◆ **ACTION ITEM**: Return, word for word, the lines of the listing below from the one with "and opposed starts**" through the one with "Report form: the", and no other lines.

START DATA SUPPLIED
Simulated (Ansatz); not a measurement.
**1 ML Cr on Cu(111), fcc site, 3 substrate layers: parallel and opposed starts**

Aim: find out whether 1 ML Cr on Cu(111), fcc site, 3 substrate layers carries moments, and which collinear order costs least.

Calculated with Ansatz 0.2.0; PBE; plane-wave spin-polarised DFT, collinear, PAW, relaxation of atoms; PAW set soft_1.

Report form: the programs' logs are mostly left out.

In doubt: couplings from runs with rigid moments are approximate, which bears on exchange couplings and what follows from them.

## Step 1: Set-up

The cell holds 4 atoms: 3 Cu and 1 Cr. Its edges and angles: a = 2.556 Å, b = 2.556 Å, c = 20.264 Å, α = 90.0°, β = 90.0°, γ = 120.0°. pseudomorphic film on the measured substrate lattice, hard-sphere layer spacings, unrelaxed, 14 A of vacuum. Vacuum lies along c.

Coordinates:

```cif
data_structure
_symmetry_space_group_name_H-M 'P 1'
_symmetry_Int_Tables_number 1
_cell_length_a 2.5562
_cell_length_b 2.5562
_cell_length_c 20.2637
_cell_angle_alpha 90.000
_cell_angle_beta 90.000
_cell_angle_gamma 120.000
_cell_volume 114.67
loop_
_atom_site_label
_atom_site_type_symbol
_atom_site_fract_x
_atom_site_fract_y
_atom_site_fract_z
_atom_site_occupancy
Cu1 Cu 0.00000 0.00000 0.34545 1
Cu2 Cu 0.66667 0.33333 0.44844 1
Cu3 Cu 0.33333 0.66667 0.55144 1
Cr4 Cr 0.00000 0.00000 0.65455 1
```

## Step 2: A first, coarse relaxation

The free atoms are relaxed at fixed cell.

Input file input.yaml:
END DATA SUPPLIED

◆ **WORKED SOLUTION**:
**1 ML Cr on Cu(111), fcc site, 3 substrate layers: parallel and opposed starts**

Aim: find out whether 1 ML Cr on Cu(111), fcc site, 3 substrate layers carries moments, and which collinear order costs least.

Calculated with Ansatz 0.2.0; PBE; plane-wave spin-polarised DFT, collinear, PAW, relaxation of atoms; PAW set soft_1.

Report form: the programs' logs are mostly left out.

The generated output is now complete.